Supplied information
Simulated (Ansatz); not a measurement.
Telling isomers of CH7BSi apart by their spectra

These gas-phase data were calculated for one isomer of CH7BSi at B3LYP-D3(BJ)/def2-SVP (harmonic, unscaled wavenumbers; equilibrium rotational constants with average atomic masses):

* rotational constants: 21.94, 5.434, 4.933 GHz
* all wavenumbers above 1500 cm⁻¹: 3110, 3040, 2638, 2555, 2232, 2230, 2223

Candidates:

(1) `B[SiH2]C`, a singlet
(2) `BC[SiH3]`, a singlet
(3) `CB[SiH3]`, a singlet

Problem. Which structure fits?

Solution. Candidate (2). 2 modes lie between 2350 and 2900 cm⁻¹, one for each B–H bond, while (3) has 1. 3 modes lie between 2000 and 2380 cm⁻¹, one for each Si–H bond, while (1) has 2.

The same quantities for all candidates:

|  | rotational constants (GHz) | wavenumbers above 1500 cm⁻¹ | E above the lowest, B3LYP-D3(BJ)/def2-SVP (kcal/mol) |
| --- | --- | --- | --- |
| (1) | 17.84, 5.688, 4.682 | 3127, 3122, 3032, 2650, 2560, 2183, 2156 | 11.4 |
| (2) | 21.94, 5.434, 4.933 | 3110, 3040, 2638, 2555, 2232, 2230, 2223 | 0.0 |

Exercise
What is needed is a verbatim copy of the data, complete from first line to last.

Your response
Simulated (Ansatz); not a measurement.
Telling isomers of CH7BSi apart by their spectra

These gas-phase data were calculated for one isomer of CH7BSi at B3LYP-D3(BJ)/def2-SVP (harmonic, unscaled wavenumbers; equilibrium rotational constants with average atomic masses):

* rotational constants: 21.94, 5.434, 4.933 GHz
* all wavenumbers above 1500 cm⁻¹: 3110, 3040, 2638, 2555, 2232, 2230, 2223

Candidates:

(1) `B[SiH2]C`, a singlet
(2) `BC[SiH3]`, a singlet
(3) `CB[SiH3]`, a singlet

Problem. Which structure fits?

Solution. Candidate (2). 2 modes lie between 2350 and 2900 cm⁻¹, one for each B–H bond, while (3) has 1. 3 modes lie between 2000 and 2380 cm⁻¹, one for each Si–H bond, while (1) has 2.

The same quantities for all candidates:

|  | rotational constants (GHz) | wavenumbers above 1500 cm⁻¹ | E above the lowest, B3LYP-D3(BJ)/def2-SVP (kcal/mol) |
| --- | --- | --- | --- |
| (1) | 17.84, 5.688, 4.682 | 3127, 3122, 3032, 2650, 2560, 2183, 2156 | 11.4 |
| (2) | 21.94, 5.434, 4.933 | 3110, 3040, 2638, 2555, 2232, 2230, 2223 | 0.0 |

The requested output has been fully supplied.